## Work task
Restate the data that follows exactly as it stands, beginning with the first line and ending with the line that contains "The start of".

═══ Entries provided ═══

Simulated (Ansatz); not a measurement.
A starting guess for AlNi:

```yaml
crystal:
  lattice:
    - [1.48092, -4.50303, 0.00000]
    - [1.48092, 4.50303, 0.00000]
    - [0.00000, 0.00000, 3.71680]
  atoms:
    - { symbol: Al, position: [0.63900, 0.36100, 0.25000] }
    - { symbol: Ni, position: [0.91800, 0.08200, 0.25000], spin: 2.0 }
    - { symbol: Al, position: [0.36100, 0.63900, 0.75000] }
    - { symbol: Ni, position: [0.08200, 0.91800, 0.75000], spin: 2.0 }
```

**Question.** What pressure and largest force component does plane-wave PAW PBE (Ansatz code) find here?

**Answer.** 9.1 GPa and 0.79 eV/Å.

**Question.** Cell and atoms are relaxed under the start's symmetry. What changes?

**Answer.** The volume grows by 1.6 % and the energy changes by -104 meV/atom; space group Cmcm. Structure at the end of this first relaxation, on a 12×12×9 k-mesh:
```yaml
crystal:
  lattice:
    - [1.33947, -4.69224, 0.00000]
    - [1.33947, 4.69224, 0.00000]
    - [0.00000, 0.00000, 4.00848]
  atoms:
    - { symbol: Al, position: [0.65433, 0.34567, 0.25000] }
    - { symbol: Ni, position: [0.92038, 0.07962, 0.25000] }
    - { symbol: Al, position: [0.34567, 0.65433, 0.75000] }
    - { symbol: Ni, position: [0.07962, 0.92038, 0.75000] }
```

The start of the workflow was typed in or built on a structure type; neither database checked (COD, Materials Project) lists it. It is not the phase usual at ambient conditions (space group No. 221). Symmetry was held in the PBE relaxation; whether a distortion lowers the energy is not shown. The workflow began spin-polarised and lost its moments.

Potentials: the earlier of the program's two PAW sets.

═══

## Exercise output
Simulated (Ansatz); not a measurement.
A starting guess for AlNi:

```yaml
crystal:
  lattice:
    - [1.48092, -4.50303, 0.00000]
    - [1.48092, 4.50303, 0.00000]
    - [0.00000, 0.00000, 3.71680]
  atoms:
    - { symbol: Al, position: [0.63900, 0.36100, 0.25000] }
    - { symbol: Ni, position: [0.91800, 0.08200, 0.25000], spin: 2.0 }
    - { symbol: Al, position: [0.36100, 0.63900, 0.75000] }
    - { symbol: Ni, position: [0.08200, 0.91800, 0.75000], spin: 2.0 }
```

**Question.** What pressure and largest force component does plane-wave PAW PBE (Ansatz code) find here?

**Answer.** 9.1 GPa and 0.79 eV/Å.

**Question.** Cell and atoms are relaxed under the start's symmetry. What changes?

**Answer.** The volume grows by 1.6 % and the energy changes by -104 meV/atom; space group Cmcm. Structure at the end of this first relaxation, on a 12×12×9 k-mesh:
```yaml
crystal:
  lattice:
    - [1.33947, -4.69224, 0.00000]
    - [1.33947, 4.69224, 0.00000]
    - [0.00000, 0.00000, 4.00848]
  atoms:
    - { symbol: Al, position: [0.65433, 0.34567, 0.25000] }
    - { symbol: Ni, position: [0.92038, 0.07962, 0.25000] }
    - { symbol: Al, position: [0.34567, 0.65433, 0.75000] }
    - { symbol: Ni, position: [0.07962, 0.92038, 0.75000] }
```

The start of the workflow was typed in or built on a structure type; neither database checked (COD, Materials Project) lists it. It is not the phase usual at ambient conditions (space group No. 221). Symmetry was held in the PBE relaxation; whether a distortion lowers the energy is not shown. The workflow began spin-polarised and lost its moments.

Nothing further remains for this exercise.